Could you retype, exactly as written, every line from the top of the records through the line that contains "# Ag4Ir, a composed"?

------ MATERIAL PROVIDED

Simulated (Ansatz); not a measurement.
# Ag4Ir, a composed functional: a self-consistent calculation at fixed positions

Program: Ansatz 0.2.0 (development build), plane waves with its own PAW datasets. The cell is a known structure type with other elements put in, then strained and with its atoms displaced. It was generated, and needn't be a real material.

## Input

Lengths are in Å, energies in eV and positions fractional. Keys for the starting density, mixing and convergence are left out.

------------

● ANSWER AREA
Simulated (Ansatz); not a measurement.
# Ag4Ir, a composed functional: a self-consistent calculation at fixed positions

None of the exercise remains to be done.